* [Exercise]: The answer consists solely of the listing's lines from the first through the line containing "- k-points at the start of the run: 8", each reproduced exactly.

#### Provided information ####

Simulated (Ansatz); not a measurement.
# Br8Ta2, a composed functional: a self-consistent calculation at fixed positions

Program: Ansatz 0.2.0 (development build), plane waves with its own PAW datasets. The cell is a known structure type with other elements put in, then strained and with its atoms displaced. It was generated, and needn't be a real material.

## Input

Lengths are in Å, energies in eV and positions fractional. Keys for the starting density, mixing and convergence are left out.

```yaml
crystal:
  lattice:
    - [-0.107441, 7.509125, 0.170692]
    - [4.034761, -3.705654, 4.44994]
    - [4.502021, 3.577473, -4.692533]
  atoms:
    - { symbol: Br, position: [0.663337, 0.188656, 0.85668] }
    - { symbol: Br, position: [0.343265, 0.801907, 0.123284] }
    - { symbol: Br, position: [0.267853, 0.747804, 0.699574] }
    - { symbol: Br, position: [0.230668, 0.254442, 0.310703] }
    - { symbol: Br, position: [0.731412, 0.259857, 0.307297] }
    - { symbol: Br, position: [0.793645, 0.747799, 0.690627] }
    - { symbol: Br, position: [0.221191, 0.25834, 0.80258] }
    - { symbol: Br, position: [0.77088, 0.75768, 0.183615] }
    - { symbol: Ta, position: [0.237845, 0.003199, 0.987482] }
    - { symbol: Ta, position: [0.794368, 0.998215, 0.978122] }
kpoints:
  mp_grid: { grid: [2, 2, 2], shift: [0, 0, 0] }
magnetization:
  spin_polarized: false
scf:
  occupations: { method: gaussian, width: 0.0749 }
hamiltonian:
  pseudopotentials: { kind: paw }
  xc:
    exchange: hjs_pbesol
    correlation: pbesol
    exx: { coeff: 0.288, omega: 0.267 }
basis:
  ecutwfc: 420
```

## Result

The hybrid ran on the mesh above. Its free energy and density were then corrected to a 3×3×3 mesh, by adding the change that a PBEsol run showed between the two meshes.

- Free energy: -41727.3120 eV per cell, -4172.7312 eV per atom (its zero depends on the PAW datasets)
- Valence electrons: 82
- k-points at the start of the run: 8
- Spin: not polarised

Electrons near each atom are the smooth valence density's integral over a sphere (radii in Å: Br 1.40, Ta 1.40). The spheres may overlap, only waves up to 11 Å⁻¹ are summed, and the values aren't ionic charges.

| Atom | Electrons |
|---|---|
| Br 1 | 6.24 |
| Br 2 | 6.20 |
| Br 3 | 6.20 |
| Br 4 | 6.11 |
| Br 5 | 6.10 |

####

* [Answer box]:
Simulated (Ansatz); not a measurement.
# Br8Ta2, a composed functional: a self-consistent calculation at fixed positions

Program: Ansatz 0.2.0 (development build), plane waves with its own PAW datasets. The cell is a known structure type with other elements put in, then strained and with its atoms displaced. It was generated, and needn't be a real material.

## Input

Lengths are in Å, energies in eV and positions fractional. Keys for the starting density, mixing and convergence are left out.

```yaml
crystal:
  lattice:
    - [-0.107441, 7.509125, 0.170692]
    - [4.034761, -3.705654, 4.44994]
    - [4.502021, 3.577473, -4.692533]
  atoms:
    - { symbol: Br, position: [0.663337, 0.188656, 0.85668] }
    - { symbol: Br, position: [0.343265, 0.801907, 0.123284] }
    - { symbol: Br, position: [0.267853, 0.747804, 0.699574] }
    - { symbol: Br, position: [0.230668, 0.254442, 0.310703] }
    - { symbol: Br, position: [0.731412, 0.259857, 0.307297] }
    - { symbol: Br, position: [0.793645, 0.747799, 0.690627] }
    - { symbol: Br, position: [0.221191, 0.25834, 0.80258] }
    - { symbol: Br, position: [0.77088, 0.75768, 0.183615] }
    - { symbol: Ta, position: [0.237845, 0.003199, 0.987482] }
    - { symbol: Ta, position: [0.794368, 0.998215, 0.978122] }
kpoints:
  mp_grid: { grid: [2, 2, 2], shift: [0, 0, 0] }
magnetization:
  spin_polarized: false
scf:
  occupations: { method: gaussian, width: 0.0749 }
hamiltonian:
  pseudopotentials: { kind: paw }
  xc:
    exchange: hjs_pbesol
    correlation: pbesol
    exx: { coeff: 0.288, omega: 0.267 }
basis:
  ecutwfc: 420
```

## Result

The hybrid ran on the mesh above. Its free energy and density were then corrected to a 3×3×3 mesh, by adding the change that a PBEsol run showed between the two meshes.

- Free energy: -41727.3120 eV per cell, -4172.7312 eV per atom (its zero depends on the PAW datasets)
- Valence electrons: 82
- k-points at the start of the run: 8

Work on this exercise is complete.